START Dataset excerpts
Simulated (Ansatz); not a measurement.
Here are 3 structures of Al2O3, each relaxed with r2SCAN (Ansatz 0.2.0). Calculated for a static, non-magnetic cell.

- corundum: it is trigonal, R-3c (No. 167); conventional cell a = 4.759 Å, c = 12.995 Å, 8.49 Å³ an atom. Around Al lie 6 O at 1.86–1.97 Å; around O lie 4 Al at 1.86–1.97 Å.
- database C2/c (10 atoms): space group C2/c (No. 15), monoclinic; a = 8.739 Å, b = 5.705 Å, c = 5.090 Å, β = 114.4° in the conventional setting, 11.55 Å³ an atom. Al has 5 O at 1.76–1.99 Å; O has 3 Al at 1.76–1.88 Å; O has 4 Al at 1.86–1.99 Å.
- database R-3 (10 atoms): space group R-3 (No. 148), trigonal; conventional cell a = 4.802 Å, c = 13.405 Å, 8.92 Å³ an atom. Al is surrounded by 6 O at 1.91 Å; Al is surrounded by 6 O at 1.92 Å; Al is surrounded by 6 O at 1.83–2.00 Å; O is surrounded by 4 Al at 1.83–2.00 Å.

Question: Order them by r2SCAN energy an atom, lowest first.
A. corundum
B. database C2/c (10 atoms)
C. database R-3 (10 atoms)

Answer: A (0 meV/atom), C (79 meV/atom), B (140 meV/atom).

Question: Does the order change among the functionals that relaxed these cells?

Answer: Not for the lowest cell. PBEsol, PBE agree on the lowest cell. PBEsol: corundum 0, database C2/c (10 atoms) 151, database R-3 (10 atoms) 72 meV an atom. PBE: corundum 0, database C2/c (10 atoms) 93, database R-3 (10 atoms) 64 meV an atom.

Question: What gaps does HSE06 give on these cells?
END Dataset excerpts

### Action item:
Give the full listing above again, exactly as it was presented.

### Exercise solution:
Simulated (Ansatz); not a measurement.
Here are 3 structures of Al2O3, each relaxed with r2SCAN (Ansatz 0.2.0). Calculated for a static, non-magnetic cell.

- corundum: it is trigonal, R-3c (No. 167); conventional cell a = 4.759 Å, c = 12.995 Å, 8.49 Å³ an atom. Around Al lie 6 O at 1.86–1.97 Å; around O lie 4 Al at 1.86–1.97 Å.
- database C2/c (10 atoms): space group C2/c (No. 15), monoclinic; a = 8.739 Å, b = 5.705 Å, c = 5.090 Å, β = 114.4° in the conventional setting, 11.55 Å³ an atom. Al has 5 O at 1.76–1.99 Å; O has 3 Al at 1.76–1.88 Å; O has 4 Al at 1.86–1.99 Å.
- database R-3 (10 atoms): space group R-3 (No. 148), trigonal; conventional cell a = 4.802 Å, c = 13.405 Å, 8.92 Å³ an atom. Al is surrounded by 6 O at 1.91 Å; Al is surrounded by 6 O at 1.92 Å; Al is surrounded by 6 O at 1.83–2.00 Å; O is surrounded by 4 Al at 1.83–2.00 Å.

Question: Order them by r2SCAN energy an atom, lowest first.
A. corundum
B. database C2/c (10 atoms)
C. database R-3 (10 atoms)

Answer: A (0 meV/atom), C (79 meV/atom), B (140 meV/atom).

Question: Does the order change among the functionals that relaxed these cells?

Answer: Not for the lowest cell. PBEsol, PBE agree on the lowest cell. PBEsol: corundum 0, database C2/c (10 atoms) 151, database R-3 (10 atoms) 72 meV an atom. PBE: corundum 0, database C2/c (10 atoms) 93, database R-3 (10 atoms) 64 meV an atom.

Question: What gaps does HSE06 give on these cells?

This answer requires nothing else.